================================

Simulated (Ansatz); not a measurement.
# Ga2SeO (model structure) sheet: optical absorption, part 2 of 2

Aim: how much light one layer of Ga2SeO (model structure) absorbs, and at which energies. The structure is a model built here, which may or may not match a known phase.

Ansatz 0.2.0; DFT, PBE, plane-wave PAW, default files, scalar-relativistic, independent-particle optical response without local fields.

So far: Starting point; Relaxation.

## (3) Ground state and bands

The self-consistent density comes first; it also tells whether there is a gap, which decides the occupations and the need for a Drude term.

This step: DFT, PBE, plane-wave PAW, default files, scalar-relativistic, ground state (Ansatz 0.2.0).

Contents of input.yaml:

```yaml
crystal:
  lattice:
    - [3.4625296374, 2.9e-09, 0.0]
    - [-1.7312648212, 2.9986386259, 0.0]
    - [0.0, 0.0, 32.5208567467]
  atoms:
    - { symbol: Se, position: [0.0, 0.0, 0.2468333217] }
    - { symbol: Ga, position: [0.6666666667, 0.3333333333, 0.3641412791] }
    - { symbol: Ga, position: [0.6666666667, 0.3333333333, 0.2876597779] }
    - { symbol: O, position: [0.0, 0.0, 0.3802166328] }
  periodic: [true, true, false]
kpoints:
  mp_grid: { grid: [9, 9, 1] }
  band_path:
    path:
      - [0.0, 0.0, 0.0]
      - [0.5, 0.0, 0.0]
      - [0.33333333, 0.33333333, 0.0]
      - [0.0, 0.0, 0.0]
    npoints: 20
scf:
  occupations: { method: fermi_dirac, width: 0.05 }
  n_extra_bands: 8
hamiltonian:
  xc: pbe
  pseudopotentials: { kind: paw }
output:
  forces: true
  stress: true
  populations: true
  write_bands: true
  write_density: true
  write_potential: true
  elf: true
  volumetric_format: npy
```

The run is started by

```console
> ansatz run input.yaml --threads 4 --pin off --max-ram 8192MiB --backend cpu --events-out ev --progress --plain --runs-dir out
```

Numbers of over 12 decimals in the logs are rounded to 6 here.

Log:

================================

Quote the listing above, but only from the line that shows "Aim: how much" through the line that shows "## (3) Ground state and bands".

▸ Task result
Aim: how much light one layer of Ga2SeO (model structure) absorbs, and at which energies. The structure is a model built here, which may or may not match a known phase.

Ansatz 0.2.0; DFT, PBE, plane-wave PAW, default files, scalar-relativistic, independent-particle optical response without local fields.

So far: Starting point; Relaxation.

## (3) Ground state and bands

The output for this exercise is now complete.